* **Work instruction**:
Please repeat only the stretch of records running from the first line through the line that contains "A cheap run".

* **Dataset entries**:
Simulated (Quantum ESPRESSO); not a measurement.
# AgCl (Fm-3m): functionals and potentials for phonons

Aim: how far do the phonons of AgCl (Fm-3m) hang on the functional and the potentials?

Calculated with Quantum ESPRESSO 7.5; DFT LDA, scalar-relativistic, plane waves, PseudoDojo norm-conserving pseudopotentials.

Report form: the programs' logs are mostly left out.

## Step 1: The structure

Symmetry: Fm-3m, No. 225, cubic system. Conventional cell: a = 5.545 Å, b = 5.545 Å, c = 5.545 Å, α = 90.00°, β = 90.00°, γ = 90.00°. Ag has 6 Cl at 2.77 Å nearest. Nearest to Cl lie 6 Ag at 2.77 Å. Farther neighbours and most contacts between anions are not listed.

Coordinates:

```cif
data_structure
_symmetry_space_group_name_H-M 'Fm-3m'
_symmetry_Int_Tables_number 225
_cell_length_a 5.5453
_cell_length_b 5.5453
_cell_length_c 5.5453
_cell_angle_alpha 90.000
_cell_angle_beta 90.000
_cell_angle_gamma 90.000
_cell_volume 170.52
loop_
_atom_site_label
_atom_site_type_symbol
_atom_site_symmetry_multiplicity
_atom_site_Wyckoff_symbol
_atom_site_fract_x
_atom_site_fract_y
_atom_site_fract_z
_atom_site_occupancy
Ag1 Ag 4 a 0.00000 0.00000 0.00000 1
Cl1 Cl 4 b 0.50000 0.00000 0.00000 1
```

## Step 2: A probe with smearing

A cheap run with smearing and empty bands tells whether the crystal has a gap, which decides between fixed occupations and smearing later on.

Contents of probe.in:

* **Answer area**:
Simulated (Quantum ESPRESSO); not a measurement.
# AgCl (Fm-3m): functionals and potentials for phonons

Aim: how far do the phonons of AgCl (Fm-3m) hang on the functional and the potentials?

Calculated with Quantum ESPRESSO 7.5; DFT LDA, scalar-relativistic, plane waves, PseudoDojo norm-conserving pseudopotentials.

Report form: the programs' logs are mostly left out.

## Step 1: The structure

Symmetry: Fm-3m, No. 225, cubic system. Conventional cell: a = 5.545 Å, b = 5.545 Å, c = 5.545 Å, α = 90.00°, β = 90.00°, γ = 90.00°. Ag has 6 Cl at 2.77 Å nearest. Nearest to Cl lie 6 Ag at 2.77 Å. Farther neighbours and most contacts between anions are not listed.

Coordinates:

```cif
data_structure
_symmetry_space_group_name_H-M 'Fm-3m'
_symmetry_Int_Tables_number 225
_cell_length_a 5.5453
_cell_length_b 5.5453
_cell_length_c 5.5453
_cell_angle_alpha 90.000
_cell_angle_beta 90.000
_cell_angle_gamma 90.000
_cell_volume 170.52
loop_
_atom_site_label
_atom_site_type_symbol
_atom_site_symmetry_multiplicity
_atom_site_Wyckoff_symbol
_atom_site_fract_x
_atom_site_fract_y
_atom_site_fract_z
_atom_site_occupancy
Ag1 Ag 4 a 0.00000 0.00000 0.00000 1
Cl1 Cl 4 b 0.50000 0.00000 0.00000 1
```

## Step 2: A probe with smearing

A cheap run with smearing and empty bands tells whether the crystal has a gap, which decides between fixed occupations and smearing later on.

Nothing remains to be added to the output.